Activity:
Repeat nothing but the lines below running from the one containing "Start from Na2S" to the one containing "The values are". Keep both end lines.

Given entries:
______
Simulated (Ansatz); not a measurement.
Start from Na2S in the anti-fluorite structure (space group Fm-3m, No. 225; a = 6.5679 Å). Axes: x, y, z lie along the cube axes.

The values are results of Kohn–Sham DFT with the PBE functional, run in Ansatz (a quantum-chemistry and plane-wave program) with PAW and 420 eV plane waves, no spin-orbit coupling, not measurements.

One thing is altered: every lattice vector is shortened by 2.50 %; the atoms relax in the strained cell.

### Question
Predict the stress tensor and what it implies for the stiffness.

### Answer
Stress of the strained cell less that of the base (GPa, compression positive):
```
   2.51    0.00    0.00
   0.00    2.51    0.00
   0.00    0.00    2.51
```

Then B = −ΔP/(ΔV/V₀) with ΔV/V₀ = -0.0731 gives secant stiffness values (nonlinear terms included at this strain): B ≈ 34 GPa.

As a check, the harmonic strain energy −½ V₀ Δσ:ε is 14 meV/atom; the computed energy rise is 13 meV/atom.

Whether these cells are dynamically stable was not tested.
______

Expected answer:
Start from Na2S in the anti-fluorite structure (space group Fm-3m, No. 225; a = 6.5679 Å). Axes: x, y, z lie along the cube axes.

The values are results of Kohn–Sham DFT with the PBE functional, run in Ansatz (a quantum-chemistry and plane-wave program) with PAW and 420 eV plane waves, no spin-orbit coupling, not measurements.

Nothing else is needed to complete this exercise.